□ □ □ □

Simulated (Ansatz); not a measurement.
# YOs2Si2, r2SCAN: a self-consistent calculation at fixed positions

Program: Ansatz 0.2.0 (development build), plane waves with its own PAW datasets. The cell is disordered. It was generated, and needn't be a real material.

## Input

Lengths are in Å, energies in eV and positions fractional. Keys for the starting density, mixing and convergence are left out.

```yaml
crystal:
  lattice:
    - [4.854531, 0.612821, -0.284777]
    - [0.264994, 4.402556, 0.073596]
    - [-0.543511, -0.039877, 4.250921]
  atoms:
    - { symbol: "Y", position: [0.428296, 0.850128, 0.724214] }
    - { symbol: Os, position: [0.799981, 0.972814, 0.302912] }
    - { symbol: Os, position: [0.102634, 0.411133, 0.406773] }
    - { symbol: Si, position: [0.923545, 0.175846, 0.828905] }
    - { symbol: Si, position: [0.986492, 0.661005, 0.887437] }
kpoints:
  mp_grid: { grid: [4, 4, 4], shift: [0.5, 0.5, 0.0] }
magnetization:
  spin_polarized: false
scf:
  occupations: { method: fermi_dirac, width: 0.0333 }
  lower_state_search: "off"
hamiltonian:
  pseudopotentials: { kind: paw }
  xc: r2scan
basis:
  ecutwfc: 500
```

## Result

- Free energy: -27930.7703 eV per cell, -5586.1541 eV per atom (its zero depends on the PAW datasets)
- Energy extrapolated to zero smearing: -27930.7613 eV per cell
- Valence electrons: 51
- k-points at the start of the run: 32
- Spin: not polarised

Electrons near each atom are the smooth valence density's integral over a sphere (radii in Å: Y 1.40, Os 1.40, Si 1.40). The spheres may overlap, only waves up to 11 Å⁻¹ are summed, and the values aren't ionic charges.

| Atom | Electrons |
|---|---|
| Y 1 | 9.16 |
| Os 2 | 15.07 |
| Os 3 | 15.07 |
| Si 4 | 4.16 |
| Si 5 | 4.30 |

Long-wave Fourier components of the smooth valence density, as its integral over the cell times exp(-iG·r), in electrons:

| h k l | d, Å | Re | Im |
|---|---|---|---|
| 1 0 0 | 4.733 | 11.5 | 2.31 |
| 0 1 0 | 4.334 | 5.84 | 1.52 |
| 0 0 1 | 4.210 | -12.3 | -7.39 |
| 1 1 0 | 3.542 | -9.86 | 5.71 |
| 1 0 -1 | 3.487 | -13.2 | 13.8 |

□ □ □ □

> [REQUIRED ACTION] Starting with the first line of the listing above and ending with the line that holds "- Free energy: -27930.7703", return those lines exactly as written, both included.

> [SOLUTION]
Simulated (Ansatz); not a measurement.
# YOs2Si2, r2SCAN: a self-consistent calculation at fixed positions

Program: Ansatz 0.2.0 (development build), plane waves with its own PAW datasets. The cell is disordered. It was generated, and needn't be a real material.

## Input

Lengths are in Å, energies in eV and positions fractional. Keys for the starting density, mixing and convergence are left out.

```yaml
crystal:
  lattice:
    - [4.854531, 0.612821, -0.284777]
    - [0.264994, 4.402556, 0.073596]
    - [-0.543511, -0.039877, 4.250921]
  atoms:
    - { symbol: "Y", position: [0.428296, 0.850128, 0.724214] }
    - { symbol: Os, position: [0.799981, 0.972814, 0.302912] }
    - { symbol: Os, position: [0.102634, 0.411133, 0.406773] }
    - { symbol: Si, position: [0.923545, 0.175846, 0.828905] }
    - { symbol: Si, position: [0.986492, 0.661005, 0.887437] }
kpoints:
  mp_grid: { grid: [4, 4, 4], shift: [0.5, 0.5, 0.0] }
magnetization:
  spin_polarized: false
scf:
  occupations: { method: fermi_dirac, width: 0.0333 }
  lower_state_search: "off"
hamiltonian:
  pseudopotentials: { kind: paw }
  xc: r2scan
basis:
  ecutwfc: 500
```

## Result

- Free energy: -27930.7703 eV per cell, -5586.1541 eV per atom (its zero depends on the PAW datasets)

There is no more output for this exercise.